**Work item**
Below are the entries; set down each of them exactly.

Top of Material shown

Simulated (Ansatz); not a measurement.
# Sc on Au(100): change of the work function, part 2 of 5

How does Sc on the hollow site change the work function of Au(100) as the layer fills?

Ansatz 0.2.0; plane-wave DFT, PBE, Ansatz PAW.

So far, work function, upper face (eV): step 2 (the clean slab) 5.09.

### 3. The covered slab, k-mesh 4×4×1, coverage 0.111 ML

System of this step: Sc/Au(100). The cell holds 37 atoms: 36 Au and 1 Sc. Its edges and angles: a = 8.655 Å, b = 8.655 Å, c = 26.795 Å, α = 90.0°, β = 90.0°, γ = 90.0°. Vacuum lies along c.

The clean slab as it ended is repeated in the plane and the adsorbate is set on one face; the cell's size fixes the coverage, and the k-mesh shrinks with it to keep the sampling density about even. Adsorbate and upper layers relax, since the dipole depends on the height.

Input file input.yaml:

Bottom of Material shown

**Response**
Simulated (Ansatz); not a measurement.
# Sc on Au(100): change of the work function, part 2 of 5

How does Sc on the hollow site change the work function of Au(100) as the layer fills?

Ansatz 0.2.0; plane-wave DFT, PBE, Ansatz PAW.

So far, work function, upper face (eV): step 2 (the clean slab) 5.09.

### 3. The covered slab, k-mesh 4×4×1, coverage 0.111 ML

System of this step: Sc/Au(100). The cell holds 37 atoms: 36 Au and 1 Sc. Its edges and angles: a = 8.655 Å, b = 8.655 Å, c = 26.795 Å, α = 90.0°, β = 90.0°, γ = 90.0°. Vacuum lies along c.

The clean slab as it ended is repeated in the plane and the adsorbate is set on one face; the cell's size fixes the coverage, and the k-mesh shrinks with it to keep the sampling density about even. Adsorbate and upper layers relax, since the dipole depends on the height.

Input file input.yaml:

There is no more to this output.